Work task –
Copy, word for word, the lines of the entries below between the one with "C2H9NSSi: geometry relaxation" and the one with "at a tilt).", inclusive, and leave out everything else.

══════════════════════════════

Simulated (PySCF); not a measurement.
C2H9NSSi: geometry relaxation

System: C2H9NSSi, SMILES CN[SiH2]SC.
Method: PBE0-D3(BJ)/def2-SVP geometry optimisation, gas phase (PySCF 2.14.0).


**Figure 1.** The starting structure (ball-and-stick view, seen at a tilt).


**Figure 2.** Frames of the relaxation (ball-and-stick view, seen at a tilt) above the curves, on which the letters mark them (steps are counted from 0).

══════════════════════════════

Response –
C2H9NSSi: geometry relaxation

System: C2H9NSSi, SMILES CN[SiH2]SC.
Method: PBE0-D3(BJ)/def2-SVP geometry optimisation, gas phase (PySCF 2.14.0).


**Figure 1.** The starting structure (ball-and-stick view, seen at a tilt).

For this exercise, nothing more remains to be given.